▶ [WORK REQUEST]:
From the first line to the last, print the data exactly as written.

- Opening Delimiter -
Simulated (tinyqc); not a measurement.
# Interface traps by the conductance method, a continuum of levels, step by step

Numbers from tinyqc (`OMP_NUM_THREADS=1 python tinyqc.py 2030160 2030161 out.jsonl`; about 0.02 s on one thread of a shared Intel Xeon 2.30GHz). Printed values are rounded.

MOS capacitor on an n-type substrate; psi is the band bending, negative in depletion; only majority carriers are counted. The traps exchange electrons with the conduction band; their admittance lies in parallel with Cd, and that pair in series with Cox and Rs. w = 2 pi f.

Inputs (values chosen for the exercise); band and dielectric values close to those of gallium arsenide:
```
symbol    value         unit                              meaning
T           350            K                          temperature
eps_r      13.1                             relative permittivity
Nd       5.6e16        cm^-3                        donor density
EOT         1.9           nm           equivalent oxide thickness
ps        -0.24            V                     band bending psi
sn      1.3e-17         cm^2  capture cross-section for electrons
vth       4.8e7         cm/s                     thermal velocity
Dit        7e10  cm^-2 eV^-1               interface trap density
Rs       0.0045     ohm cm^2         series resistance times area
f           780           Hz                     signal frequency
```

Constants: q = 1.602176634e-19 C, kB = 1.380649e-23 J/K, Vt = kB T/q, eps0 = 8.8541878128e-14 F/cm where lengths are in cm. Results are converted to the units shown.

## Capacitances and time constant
- Closing Delimiter -

▶ [YOUR SOLUTION]:
Simulated (tinyqc); not a measurement.
# Interface traps by the conductance method, a continuum of levels, step by step

Numbers from tinyqc (`OMP_NUM_THREADS=1 python tinyqc.py 2030160 2030161 out.jsonl`; about 0.02 s on one thread of a shared Intel Xeon 2.30GHz). Printed values are rounded.

MOS capacitor on an n-type substrate; psi is the band bending, negative in depletion; only majority carriers are counted. The traps exchange electrons with the conduction band; their admittance lies in parallel with Cd, and that pair in series with Cox and Rs. w = 2 pi f.

Inputs (values chosen for the exercise); band and dielectric values close to those of gallium arsenide:
```
symbol    value         unit                              meaning
T           350            K                          temperature
eps_r      13.1                             relative permittivity
Nd       5.6e16        cm^-3                        donor density
EOT         1.9           nm           equivalent oxide thickness
ps        -0.24            V                     band bending psi
sn      1.3e-17         cm^2  capture cross-section for electrons
vth       4.8e7         cm/s                     thermal velocity
Dit        7e10  cm^-2 eV^-1               interface trap density
Rs       0.0045     ohm cm^2         series resistance times area
f           780           Hz                     signal frequency
```

Constants: q = 1.602176634e-19 C, kB = 1.380649e-23 J/K, Vt = kB T/q, eps0 = 8.8541878128e-14 F/cm where lengths are in cm. Results are converted to the units shown.

## Capacitances and time constant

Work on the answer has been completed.